§ **Task item**: Repeat the records given below in full, with no changes.

Start of Block

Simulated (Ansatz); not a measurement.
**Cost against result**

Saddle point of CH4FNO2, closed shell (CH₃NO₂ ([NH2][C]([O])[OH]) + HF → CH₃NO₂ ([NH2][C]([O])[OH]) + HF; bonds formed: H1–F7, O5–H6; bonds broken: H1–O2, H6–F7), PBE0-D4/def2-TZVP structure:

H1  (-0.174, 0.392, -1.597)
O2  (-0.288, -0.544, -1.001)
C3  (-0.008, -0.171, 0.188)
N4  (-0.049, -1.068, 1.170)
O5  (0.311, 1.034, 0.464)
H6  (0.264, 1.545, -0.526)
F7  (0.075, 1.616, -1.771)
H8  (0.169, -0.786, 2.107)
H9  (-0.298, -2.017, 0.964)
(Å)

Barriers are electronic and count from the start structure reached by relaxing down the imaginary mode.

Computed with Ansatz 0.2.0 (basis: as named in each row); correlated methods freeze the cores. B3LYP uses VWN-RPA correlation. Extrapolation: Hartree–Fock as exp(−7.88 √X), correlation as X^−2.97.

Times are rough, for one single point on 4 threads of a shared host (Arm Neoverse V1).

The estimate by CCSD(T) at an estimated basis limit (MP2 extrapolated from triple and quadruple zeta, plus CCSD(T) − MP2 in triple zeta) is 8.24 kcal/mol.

End of Block

§ **Exercise response**:
Simulated (Ansatz); not a measurement.
**Cost against result**

Saddle point of CH4FNO2, closed shell (CH₃NO₂ ([NH2][C]([O])[OH]) + HF → CH₃NO₂ ([NH2][C]([O])[OH]) + HF; bonds formed: H1–F7, O5–H6; bonds broken: H1–O2, H6–F7), PBE0-D4/def2-TZVP structure:

H1  (-0.174, 0.392, -1.597)
O2  (-0.288, -0.544, -1.001)
C3  (-0.008, -0.171, 0.188)
N4  (-0.049, -1.068, 1.170)
O5  (0.311, 1.034, 0.464)
H6  (0.264, 1.545, -0.526)
F7  (0.075, 1.616, -1.771)
H8  (0.169, -0.786, 2.107)
H9  (-0.298, -2.017, 0.964)
(Å)

Barriers are electronic and count from the start structure reached by relaxing down the imaginary mode.

Computed with Ansatz 0.2.0 (basis: as named in each row); correlated methods freeze the cores. B3LYP uses VWN-RPA correlation. Extrapolation: Hartree–Fock as exp(−7.88 √X), correlation as X^−2.97.

Times are rough, for one single point on 4 threads of a shared host (Arm Neoverse V1).

The estimate by CCSD(T) at an estimated basis limit (MP2 extrapolated from triple and quadruple zeta, plus CCSD(T) − MP2 in triple zeta) is 8.24 kcal/mol.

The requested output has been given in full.